* [ASSIGNMENT]: Produce word for word the lines of the data below running from the one that has "F 2 | 7.21 |" to the one that has "-17.5 | 2.09 |", inclusive, and no others.

══════

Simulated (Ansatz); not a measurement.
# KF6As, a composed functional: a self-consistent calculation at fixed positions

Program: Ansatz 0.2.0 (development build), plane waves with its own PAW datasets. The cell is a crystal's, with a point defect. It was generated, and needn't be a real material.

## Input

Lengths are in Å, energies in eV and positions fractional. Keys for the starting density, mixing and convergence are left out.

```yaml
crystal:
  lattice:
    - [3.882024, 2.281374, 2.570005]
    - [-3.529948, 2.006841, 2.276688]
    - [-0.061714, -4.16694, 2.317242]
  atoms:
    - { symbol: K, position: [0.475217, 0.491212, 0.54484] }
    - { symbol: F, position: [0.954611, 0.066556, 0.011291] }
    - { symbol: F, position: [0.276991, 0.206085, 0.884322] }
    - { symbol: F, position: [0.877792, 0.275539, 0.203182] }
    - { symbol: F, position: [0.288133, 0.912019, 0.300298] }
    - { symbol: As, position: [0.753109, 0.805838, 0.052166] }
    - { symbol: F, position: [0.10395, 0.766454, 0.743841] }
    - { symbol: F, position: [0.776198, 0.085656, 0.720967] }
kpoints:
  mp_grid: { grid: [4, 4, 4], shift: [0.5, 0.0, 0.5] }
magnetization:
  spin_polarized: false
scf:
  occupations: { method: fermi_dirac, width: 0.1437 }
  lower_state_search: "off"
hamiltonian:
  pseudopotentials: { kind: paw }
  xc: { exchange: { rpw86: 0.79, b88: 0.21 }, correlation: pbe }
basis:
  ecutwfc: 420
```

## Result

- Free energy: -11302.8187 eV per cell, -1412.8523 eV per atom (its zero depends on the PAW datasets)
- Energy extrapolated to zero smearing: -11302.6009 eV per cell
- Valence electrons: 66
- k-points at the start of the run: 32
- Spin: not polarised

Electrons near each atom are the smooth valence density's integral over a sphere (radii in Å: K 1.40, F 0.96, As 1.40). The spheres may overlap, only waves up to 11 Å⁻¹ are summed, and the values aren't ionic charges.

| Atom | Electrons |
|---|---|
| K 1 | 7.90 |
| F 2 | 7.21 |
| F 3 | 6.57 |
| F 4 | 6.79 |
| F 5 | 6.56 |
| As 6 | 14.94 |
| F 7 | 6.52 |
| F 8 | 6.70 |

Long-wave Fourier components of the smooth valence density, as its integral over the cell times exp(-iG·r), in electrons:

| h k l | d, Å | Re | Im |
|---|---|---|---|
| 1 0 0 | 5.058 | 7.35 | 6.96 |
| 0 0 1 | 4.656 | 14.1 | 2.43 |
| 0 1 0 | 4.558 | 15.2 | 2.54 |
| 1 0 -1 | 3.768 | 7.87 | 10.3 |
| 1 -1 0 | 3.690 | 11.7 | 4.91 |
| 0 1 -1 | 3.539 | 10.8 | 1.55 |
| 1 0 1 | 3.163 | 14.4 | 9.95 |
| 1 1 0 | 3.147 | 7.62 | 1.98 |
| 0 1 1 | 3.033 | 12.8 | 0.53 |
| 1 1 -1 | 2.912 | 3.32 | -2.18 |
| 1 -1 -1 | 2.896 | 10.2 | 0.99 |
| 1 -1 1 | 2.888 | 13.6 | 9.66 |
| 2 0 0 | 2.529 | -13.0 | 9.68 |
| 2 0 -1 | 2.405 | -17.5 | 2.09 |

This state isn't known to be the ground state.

══════

* [RESPONSE AREA]:
| F 2 | 7.21 |
| F 3 | 6.57 |
| F 4 | 6.79 |
| F 5 | 6.56 |
| As 6 | 14.94 |
| F 7 | 6.52 |
| F 8 | 6.70 |

Long-wave Fourier components of the smooth valence density, as its integral over the cell times exp(-iG·r), in electrons:

| h k l | d, Å | Re | Im |
|---|---|---|---|
| 1 0 0 | 5.058 | 7.35 | 6.96 |
| 0 0 1 | 4.656 | 14.1 | 2.43 |
| 0 1 0 | 4.558 | 15.2 | 2.54 |
| 1 0 -1 | 3.768 | 7.87 | 10.3 |
| 1 -1 0 | 3.690 | 11.7 | 4.91 |
| 0 1 -1 | 3.539 | 10.8 | 1.55 |
| 1 0 1 | 3.163 | 14.4 | 9.95 |
| 1 1 0 | 3.147 | 7.62 | 1.98 |
| 0 1 1 | 3.033 | 12.8 | 0.53 |
| 1 1 -1 | 2.912 | 3.32 | -2.18 |
| 1 -1 -1 | 2.896 | 10.2 | 0.99 |
| 1 -1 1 | 2.888 | 13.6 | 9.66 |
| 2 0 0 | 2.529 | -13.0 | 9.68 |
| 2 0 -1 | 2.405 | -17.5 | 2.09 |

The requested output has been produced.